WORK ITEM:
Copy nothing but the lines below running from the line containing "by what margin?" through the line containing "singlet | +8.46 eV |", both end lines included.

━━━ SOURCE DATA

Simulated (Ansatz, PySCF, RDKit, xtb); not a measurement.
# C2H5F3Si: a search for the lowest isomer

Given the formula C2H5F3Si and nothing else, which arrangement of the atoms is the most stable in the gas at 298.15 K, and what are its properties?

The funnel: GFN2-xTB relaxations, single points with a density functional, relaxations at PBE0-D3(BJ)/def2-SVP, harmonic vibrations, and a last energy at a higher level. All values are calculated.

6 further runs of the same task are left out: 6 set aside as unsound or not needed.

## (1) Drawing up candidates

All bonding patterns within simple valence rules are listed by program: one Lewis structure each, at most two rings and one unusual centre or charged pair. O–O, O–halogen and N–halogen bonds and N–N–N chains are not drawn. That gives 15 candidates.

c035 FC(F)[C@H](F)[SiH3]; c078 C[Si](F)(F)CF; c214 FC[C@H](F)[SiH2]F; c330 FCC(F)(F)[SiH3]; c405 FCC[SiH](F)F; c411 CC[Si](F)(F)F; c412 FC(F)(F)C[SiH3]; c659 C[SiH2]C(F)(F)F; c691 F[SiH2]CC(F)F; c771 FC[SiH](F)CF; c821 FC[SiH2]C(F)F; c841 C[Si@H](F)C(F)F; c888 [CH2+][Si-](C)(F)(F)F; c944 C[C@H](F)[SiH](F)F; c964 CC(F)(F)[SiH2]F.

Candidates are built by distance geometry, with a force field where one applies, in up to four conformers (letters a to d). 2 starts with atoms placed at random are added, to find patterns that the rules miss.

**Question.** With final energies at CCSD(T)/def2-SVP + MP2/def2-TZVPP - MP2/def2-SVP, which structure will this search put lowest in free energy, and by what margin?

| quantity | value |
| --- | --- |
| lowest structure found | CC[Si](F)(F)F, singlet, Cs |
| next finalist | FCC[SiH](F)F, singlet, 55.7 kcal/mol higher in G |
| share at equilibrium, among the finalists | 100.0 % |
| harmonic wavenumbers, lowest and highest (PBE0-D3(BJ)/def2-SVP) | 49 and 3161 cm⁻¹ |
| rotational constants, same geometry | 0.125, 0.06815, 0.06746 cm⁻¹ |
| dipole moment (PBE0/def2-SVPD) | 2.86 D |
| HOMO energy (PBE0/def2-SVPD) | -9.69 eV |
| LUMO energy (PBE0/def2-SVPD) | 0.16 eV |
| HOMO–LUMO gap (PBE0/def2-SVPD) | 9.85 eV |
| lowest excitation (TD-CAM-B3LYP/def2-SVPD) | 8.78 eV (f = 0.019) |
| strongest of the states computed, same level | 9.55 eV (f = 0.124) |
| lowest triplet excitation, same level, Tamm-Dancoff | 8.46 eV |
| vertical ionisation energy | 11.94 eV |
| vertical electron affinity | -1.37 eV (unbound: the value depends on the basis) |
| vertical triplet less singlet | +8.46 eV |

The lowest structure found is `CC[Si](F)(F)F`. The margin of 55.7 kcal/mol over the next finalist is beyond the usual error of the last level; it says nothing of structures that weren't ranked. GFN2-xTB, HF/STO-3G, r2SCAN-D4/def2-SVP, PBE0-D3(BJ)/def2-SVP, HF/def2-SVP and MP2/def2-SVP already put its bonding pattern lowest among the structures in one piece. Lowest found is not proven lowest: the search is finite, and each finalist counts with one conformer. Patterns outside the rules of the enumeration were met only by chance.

━━━━━━

REPLY:
**Question.** With final energies at CCSD(T)/def2-SVP + MP2/def2-TZVPP - MP2/def2-SVP, which structure will this search put lowest in free energy, and by what margin?

| quantity | value |
| --- | --- |
| lowest structure found | CC[Si](F)(F)F, singlet, Cs |
| next finalist | FCC[SiH](F)F, singlet, 55.7 kcal/mol higher in G |
| share at equilibrium, among the finalists | 100.0 % |
| harmonic wavenumbers, lowest and highest (PBE0-D3(BJ)/def2-SVP) | 49 and 3161 cm⁻¹ |
| rotational constants, same geometry | 0.125, 0.06815, 0.06746 cm⁻¹ |
| dipole moment (PBE0/def2-SVPD) | 2.86 D |
| HOMO energy (PBE0/def2-SVPD) | -9.69 eV |
| LUMO energy (PBE0/def2-SVPD) | 0.16 eV |
| HOMO–LUMO gap (PBE0/def2-SVPD) | 9.85 eV |
| lowest excitation (TD-CAM-B3LYP/def2-SVPD) | 8.78 eV (f = 0.019) |
| strongest of the states computed, same level | 9.55 eV (f = 0.124) |
| lowest triplet excitation, same level, Tamm-Dancoff | 8.46 eV |
| vertical ionisation energy | 11.94 eV |
| vertical electron affinity | -1.37 eV (unbound: the value depends on the basis) |
| vertical triplet less singlet | +8.46 eV |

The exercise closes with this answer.